### DATA FOR ANALYSIS
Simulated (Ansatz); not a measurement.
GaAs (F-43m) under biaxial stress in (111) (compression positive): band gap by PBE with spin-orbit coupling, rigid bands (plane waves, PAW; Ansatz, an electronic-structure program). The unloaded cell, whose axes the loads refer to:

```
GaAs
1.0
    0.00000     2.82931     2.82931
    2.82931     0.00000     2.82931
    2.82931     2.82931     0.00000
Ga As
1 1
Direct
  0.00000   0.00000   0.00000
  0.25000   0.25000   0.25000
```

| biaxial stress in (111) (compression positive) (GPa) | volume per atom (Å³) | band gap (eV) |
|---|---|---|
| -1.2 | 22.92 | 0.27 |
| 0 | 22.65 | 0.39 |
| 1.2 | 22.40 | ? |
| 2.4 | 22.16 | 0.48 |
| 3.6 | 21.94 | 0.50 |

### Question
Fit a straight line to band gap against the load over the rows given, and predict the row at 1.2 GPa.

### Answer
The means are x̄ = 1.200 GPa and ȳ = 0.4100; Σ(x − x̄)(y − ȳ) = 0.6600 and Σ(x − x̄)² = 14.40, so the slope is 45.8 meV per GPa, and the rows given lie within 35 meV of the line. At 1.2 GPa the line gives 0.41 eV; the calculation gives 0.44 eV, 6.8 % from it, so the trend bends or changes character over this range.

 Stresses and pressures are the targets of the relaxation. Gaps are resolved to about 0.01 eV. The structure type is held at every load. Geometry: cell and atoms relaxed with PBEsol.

### TASK ITEM
Retype exactly the lines from the start of the entries through the one with "21.94 | 0.50 |"; include both ends.

### TASK SOLUTION
Simulated (Ansatz); not a measurement.
GaAs (F-43m) under biaxial stress in (111) (compression positive): band gap by PBE with spin-orbit coupling, rigid bands (plane waves, PAW; Ansatz, an electronic-structure program). The unloaded cell, whose axes the loads refer to:

```
GaAs
1.0
    0.00000     2.82931     2.82931
    2.82931     0.00000     2.82931
    2.82931     2.82931     0.00000
Ga As
1 1
Direct
  0.00000   0.00000   0.00000
  0.25000   0.25000   0.25000
```

| biaxial stress in (111) (compression positive) (GPa) | volume per atom (Å³) | band gap (eV) |
|---|---|---|
| -1.2 | 22.92 | 0.27 |
| 0 | 22.65 | 0.39 |
| 1.2 | 22.40 | ? |
| 2.4 | 22.16 | 0.48 |
| 3.6 | 21.94 | 0.50 |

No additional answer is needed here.